───── Information shown

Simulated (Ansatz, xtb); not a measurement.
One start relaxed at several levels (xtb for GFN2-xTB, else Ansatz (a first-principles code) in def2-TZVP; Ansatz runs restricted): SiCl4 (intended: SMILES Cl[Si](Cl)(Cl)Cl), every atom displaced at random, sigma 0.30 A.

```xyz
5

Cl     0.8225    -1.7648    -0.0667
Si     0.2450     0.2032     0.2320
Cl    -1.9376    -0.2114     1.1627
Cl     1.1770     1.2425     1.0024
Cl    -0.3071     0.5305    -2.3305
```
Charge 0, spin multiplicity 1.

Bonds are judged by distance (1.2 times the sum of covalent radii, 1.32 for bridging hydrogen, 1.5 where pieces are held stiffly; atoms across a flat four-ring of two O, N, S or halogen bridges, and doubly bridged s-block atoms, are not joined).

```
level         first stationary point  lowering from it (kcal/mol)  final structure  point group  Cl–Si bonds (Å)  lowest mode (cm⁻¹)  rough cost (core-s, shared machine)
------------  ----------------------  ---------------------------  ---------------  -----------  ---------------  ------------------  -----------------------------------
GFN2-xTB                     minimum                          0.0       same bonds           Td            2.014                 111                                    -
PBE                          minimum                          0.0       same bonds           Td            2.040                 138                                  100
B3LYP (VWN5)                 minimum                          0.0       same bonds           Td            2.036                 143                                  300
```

──────────

__Requirement__.
Return only the lines above that run from the opening line through the line containing "Charge 0, spin multiplicity 1.", exactly as written.

__Response box__.
Simulated (Ansatz, xtb); not a measurement.
One start relaxed at several levels (xtb for GFN2-xTB, else Ansatz (a first-principles code) in def2-TZVP; Ansatz runs restricted): SiCl4 (intended: SMILES Cl[Si](Cl)(Cl)Cl), every atom displaced at random, sigma 0.30 A.

```xyz
5

Cl     0.8225    -1.7648    -0.0667
Si     0.2450     0.2032     0.2320
Cl    -1.9376    -0.2114     1.1627
Cl     1.1770     1.2425     1.0024
Cl    -0.3071     0.5305    -2.3305
```
Charge 0, spin multiplicity 1.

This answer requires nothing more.